Work order ->
Please print every line of the material below exactly.

Material provided ->
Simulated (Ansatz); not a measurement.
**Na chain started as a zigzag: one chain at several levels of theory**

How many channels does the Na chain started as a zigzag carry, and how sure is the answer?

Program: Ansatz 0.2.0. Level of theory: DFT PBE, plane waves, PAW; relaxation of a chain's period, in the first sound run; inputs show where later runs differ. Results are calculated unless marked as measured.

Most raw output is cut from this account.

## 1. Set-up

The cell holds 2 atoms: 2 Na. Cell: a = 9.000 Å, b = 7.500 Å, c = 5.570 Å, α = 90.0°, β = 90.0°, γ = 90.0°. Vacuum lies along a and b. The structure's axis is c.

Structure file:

Answer space ->
Simulated (Ansatz); not a measurement.
**Na chain started as a zigzag: one chain at several levels of theory**

How many channels does the Na chain started as a zigzag carry, and how sure is the answer?

Program: Ansatz 0.2.0. Level of theory: DFT PBE, plane waves, PAW; relaxation of a chain's period, in the first sound run; inputs show where later runs differ. Results are calculated unless marked as measured.

Most raw output is cut from this account.

## 1. Set-up

The cell holds 2 atoms: 2 Na. Cell: a = 9.000 Å, b = 7.500 Å, c = 5.570 Å, α = 90.0°, β = 90.0°, γ = 90.0°. Vacuum lies along a and b. The structure's axis is c.

Structure file:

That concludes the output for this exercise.